#### ASSIGNED TASK
Please return the full listing below without altering anything.

#### RECORD SET
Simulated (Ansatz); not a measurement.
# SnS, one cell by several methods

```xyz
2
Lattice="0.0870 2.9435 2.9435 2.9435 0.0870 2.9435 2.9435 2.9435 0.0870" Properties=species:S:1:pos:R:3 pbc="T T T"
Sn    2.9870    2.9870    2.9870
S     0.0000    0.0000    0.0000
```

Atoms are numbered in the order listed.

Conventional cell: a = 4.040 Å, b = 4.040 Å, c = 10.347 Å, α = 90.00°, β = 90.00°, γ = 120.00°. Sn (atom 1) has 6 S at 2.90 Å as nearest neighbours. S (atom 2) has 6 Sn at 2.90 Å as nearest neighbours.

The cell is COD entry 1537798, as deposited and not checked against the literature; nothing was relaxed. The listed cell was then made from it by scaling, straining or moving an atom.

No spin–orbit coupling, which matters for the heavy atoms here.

#### YOUR SOLUTION
Simulated (Ansatz); not a measurement.
# SnS, one cell by several methods

```xyz
2
Lattice="0.0870 2.9435 2.9435 2.9435 0.0870 2.9435 2.9435 2.9435 0.0870" Properties=species:S:1:pos:R:3 pbc="T T T"
Sn    2.9870    2.9870    2.9870
S     0.0000    0.0000    0.0000
```

Atoms are numbered in the order listed.

Conventional cell: a = 4.040 Å, b = 4.040 Å, c = 10.347 Å, α = 90.00°, β = 90.00°, γ = 120.00°. Sn (atom 1) has 6 S at 2.90 Å as nearest neighbours. S (atom 2) has 6 Sn at 2.90 Å as nearest neighbours.

The cell is COD entry 1537798, as deposited and not checked against the literature; nothing was relaxed. The listed cell was then made from it by scaling, straining or moving an atom.

No spin–orbit coupling, which matters for the heavy atoms here.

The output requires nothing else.